» **Required action**
Transcribe the records below line by line, exactly as they read.

..............................

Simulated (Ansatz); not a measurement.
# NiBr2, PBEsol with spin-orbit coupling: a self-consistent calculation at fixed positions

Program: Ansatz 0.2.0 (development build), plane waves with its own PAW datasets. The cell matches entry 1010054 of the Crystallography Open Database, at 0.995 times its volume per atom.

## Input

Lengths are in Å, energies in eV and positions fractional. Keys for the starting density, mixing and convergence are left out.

..............................

» **Task answer**
Simulated (Ansatz); not a measurement.
# NiBr2, PBEsol with spin-orbit coupling: a self-consistent calculation at fixed positions

Program: Ansatz 0.2.0 (development build), plane waves with its own PAW datasets. The cell matches entry 1010054 of the Crystallography Open Database, at 0.995 times its volume per atom.

## Input

Lengths are in Å, energies in eV and positions fractional. Keys for the starting density, mixing and convergence are left out.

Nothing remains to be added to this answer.